* [DATA RECORDS]:
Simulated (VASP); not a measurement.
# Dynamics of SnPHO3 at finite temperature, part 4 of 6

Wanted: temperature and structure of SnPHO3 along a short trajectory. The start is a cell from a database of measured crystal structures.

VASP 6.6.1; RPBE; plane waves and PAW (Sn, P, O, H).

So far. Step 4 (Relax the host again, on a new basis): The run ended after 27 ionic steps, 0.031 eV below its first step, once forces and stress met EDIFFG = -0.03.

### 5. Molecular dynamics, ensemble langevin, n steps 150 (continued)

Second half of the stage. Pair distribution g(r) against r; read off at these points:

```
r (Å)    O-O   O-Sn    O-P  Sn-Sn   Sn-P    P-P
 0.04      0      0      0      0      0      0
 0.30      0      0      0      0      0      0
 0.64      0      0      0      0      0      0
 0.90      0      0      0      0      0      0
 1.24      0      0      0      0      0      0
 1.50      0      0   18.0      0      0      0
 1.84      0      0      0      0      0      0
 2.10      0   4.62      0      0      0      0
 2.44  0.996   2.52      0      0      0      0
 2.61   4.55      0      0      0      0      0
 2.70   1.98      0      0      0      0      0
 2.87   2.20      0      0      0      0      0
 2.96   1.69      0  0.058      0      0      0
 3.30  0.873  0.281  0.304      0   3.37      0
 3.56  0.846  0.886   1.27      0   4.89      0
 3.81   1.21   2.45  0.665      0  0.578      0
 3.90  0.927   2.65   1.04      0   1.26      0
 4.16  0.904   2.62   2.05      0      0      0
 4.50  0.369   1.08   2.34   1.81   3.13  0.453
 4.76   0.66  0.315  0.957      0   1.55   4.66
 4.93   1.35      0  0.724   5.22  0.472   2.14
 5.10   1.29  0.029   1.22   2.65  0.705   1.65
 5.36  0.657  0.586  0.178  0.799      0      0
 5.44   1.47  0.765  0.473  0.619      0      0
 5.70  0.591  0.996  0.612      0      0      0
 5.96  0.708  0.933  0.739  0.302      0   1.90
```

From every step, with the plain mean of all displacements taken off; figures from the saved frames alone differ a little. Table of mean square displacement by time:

* [WORK TASK]:
A verbatim transcription is needed of the lines above, starting at the line with "# Dynamics of" and ending at the line with "So far. Step", both included, and of nothing else.

* [SOLUTION]:
# Dynamics of SnPHO3 at finite temperature, part 4 of 6

Wanted: temperature and structure of SnPHO3 along a short trajectory. The start is a cell from a database of measured crystal structures.

VASP 6.6.1; RPBE; plane waves and PAW (Sn, P, O, H).

So far. Step 4 (Relax the host again, on a new basis): The run ended after 27 ionic steps, 0.031 eV below its first step, once forces and stress met EDIFFG = -0.03.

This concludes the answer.